◆ **EXTRACTED MATERIAL**
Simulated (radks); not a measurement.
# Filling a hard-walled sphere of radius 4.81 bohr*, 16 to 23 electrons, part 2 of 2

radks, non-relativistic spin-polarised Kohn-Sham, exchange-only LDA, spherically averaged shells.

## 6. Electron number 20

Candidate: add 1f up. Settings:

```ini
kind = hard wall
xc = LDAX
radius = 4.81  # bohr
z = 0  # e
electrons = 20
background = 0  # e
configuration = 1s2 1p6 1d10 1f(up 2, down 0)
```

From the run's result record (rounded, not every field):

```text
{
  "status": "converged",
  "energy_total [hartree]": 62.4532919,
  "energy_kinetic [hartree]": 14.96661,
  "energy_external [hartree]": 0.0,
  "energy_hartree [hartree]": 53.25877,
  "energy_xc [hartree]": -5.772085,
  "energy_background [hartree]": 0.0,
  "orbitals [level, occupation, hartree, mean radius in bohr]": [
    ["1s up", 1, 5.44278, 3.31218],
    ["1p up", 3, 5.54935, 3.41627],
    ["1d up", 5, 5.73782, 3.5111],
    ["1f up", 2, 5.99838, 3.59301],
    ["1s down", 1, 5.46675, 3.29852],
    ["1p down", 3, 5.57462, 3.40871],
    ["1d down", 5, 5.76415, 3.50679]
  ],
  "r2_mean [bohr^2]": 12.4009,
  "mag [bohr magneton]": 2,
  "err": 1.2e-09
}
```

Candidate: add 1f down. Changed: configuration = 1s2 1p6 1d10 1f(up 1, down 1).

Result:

◆ **WORK INSTRUCTION**
Your answer must consist only of the lines from the start of the records above through the line with "Candidate: add 1f down.", each retyped exactly.

◆ **TASK SOLUTION**
Simulated (radks); not a measurement.
# Filling a hard-walled sphere of radius 4.81 bohr*, 16 to 23 electrons, part 2 of 2

radks, non-relativistic spin-polarised Kohn-Sham, exchange-only LDA, spherically averaged shells.

## 6. Electron number 20

Candidate: add 1f up. Settings:

```ini
kind = hard wall
xc = LDAX
radius = 4.81  # bohr
z = 0  # e
electrons = 20
background = 0  # e
configuration = 1s2 1p6 1d10 1f(up 2, down 0)
```

From the run's result record (rounded, not every field):

```text
{
  "status": "converged",
  "energy_total [hartree]": 62.4532919,
  "energy_kinetic [hartree]": 14.96661,
  "energy_external [hartree]": 0.0,
  "energy_hartree [hartree]": 53.25877,
  "energy_xc [hartree]": -5.772085,
  "energy_background [hartree]": 0.0,
  "orbitals [level, occupation, hartree, mean radius in bohr]": [
    ["1s up", 1, 5.44278, 3.31218],
    ["1p up", 3, 5.54935, 3.41627],
    ["1d up", 5, 5.73782, 3.5111],
    ["1f up", 2, 5.99838, 3.59301],
    ["1s down", 1, 5.46675, 3.29852],
    ["1p down", 3, 5.57462, 3.40871],
    ["1d down", 5, 5.76415, 3.50679]
  ],
  "r2_mean [bohr^2]": 12.4009,
  "mag [bohr magneton]": 2,
  "err": 1.2e-09
}
```

Candidate: add 1f down. Changed: configuration = 1s2 1p6 1d10 1f(up 1, down 1).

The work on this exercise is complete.